ACTION ITEM: Exactly as written, copy the lines that run from the start of the data below to the line containing "Q: Compute the", both ends included.

BEGIN

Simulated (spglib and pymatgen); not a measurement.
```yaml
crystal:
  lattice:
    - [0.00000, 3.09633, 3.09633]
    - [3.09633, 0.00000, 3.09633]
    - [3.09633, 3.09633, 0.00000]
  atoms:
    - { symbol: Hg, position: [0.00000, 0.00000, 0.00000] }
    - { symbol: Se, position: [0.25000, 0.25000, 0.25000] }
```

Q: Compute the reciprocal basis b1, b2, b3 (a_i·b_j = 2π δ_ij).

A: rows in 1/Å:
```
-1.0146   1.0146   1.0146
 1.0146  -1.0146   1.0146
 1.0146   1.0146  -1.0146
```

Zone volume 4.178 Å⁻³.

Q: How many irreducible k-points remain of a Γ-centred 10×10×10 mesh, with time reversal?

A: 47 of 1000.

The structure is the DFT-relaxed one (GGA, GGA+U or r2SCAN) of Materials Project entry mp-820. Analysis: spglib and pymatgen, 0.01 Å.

END

YOUR SOLUTION:
Simulated (spglib and pymatgen); not a measurement.
```yaml
crystal:
  lattice:
    - [0.00000, 3.09633, 3.09633]
    - [3.09633, 0.00000, 3.09633]
    - [3.09633, 3.09633, 0.00000]
  atoms:
    - { symbol: Hg, position: [0.00000, 0.00000, 0.00000] }
    - { symbol: Se, position: [0.25000, 0.25000, 0.25000] }
```

Q: Compute the reciprocal basis b1, b2, b3 (a_i·b_j = 2π δ_ij).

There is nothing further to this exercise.